Would you restate the entries below word for word, starting at the first line and ending with the one that has "Potentials or basis: VASP"?

Material shown ->
┄┄┄┄┄┄┄┄┄┄┄┄┄┄┄┄┄┄┄┄
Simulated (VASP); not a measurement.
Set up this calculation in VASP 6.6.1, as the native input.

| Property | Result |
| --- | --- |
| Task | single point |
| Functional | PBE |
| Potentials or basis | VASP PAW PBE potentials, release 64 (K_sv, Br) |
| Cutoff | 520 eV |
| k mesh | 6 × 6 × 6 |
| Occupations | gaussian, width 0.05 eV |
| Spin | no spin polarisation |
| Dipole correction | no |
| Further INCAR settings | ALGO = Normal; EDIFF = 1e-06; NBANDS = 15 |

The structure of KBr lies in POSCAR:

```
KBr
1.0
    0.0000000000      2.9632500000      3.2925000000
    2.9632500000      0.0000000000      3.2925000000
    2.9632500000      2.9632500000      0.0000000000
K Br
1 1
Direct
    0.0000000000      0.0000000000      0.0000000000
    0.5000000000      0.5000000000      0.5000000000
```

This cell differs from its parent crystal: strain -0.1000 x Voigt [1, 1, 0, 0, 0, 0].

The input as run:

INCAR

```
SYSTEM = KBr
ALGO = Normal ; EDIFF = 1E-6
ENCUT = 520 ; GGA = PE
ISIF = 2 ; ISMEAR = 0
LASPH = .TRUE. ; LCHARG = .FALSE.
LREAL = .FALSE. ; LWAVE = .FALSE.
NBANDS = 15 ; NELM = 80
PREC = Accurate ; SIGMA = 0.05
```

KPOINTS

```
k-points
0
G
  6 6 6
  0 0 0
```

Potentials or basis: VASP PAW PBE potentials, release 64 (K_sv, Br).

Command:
┄┄┄┄┄┄┄┄┄┄┄┄┄┄┄┄┄┄┄┄

Expected answer ->
Simulated (VASP); not a measurement.
Set up this calculation in VASP 6.6.1, as the native input.

| Property | Result |
| --- | --- |
| Task | single point |
| Functional | PBE |
| Potentials or basis | VASP PAW PBE potentials, release 64 (K_sv, Br) |
| Cutoff | 520 eV |
| k mesh | 6 × 6 × 6 |
| Occupations | gaussian, width 0.05 eV |
| Spin | no spin polarisation |
| Dipole correction | no |
| Further INCAR settings | ALGO = Normal; EDIFF = 1e-06; NBANDS = 15 |

The structure of KBr lies in POSCAR:

```
KBr
1.0
    0.0000000000      2.9632500000      3.2925000000
    2.9632500000      0.0000000000      3.2925000000
    2.9632500000      2.9632500000      0.0000000000
K Br
1 1
Direct
    0.0000000000      0.0000000000      0.0000000000
    0.5000000000      0.5000000000      0.5000000000
```

This cell differs from its parent crystal: strain -0.1000 x Voigt [1, 1, 0, 0, 0, 0].

The input as run:

INCAR

```
SYSTEM = KBr
ALGO = Normal ; EDIFF = 1E-6
ENCUT = 520 ; GGA = PE
ISIF = 2 ; ISMEAR = 0
LASPH = .TRUE. ; LCHARG = .FALSE.
LREAL = .FALSE. ; LWAVE = .FALSE.
NBANDS = 15 ; NELM = 80
PREC = Accurate ; SIGMA = 0.05
```

KPOINTS

```
k-points
0
G
  6 6 6
  0 0 0
```

Potentials or basis: VASP PAW PBE potentials, release 64 (K_sv, Br).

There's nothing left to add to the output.